**Activity:** Transcribe each line of the material exactly as it stands.

**Dataset entries:**
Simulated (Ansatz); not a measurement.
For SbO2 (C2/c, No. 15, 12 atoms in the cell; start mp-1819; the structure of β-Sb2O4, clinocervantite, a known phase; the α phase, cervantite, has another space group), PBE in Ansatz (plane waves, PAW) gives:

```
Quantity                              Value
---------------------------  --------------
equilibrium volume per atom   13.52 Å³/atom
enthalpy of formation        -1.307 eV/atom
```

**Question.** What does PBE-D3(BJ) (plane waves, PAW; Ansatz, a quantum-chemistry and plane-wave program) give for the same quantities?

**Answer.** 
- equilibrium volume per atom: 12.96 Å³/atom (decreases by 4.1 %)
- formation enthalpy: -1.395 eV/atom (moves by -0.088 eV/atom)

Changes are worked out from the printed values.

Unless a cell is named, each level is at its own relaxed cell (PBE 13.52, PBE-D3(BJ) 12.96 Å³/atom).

**Answer section:**
Simulated (Ansatz); not a measurement.
For SbO2 (C2/c, No. 15, 12 atoms in the cell; start mp-1819; the structure of β-Sb2O4, clinocervantite, a known phase; the α phase, cervantite, has another space group), PBE in Ansatz (plane waves, PAW) gives:

```
Quantity                              Value
---------------------------  --------------
equilibrium volume per atom   13.52 Å³/atom
enthalpy of formation        -1.307 eV/atom
```

**Question.** What does PBE-D3(BJ) (plane waves, PAW; Ansatz, a quantum-chemistry and plane-wave program) give for the same quantities?

**Answer.** 
- equilibrium volume per atom: 12.96 Å³/atom (decreases by 4.1 %)
- formation enthalpy: -1.395 eV/atom (moves by -0.088 eV/atom)

Changes are worked out from the printed values.

Unless a cell is named, each level is at its own relaxed cell (PBE 13.52, PBE-D3(BJ) 12.96 Å³/atom).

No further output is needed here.